Work instruction
Lines after the one containing "System: Ag." are to be omitted; print exactly each line from the start of the records up to and including it.

·····

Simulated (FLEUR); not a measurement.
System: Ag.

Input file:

·····

Problem solution
Simulated (FLEUR); not a measurement.
System: Ag.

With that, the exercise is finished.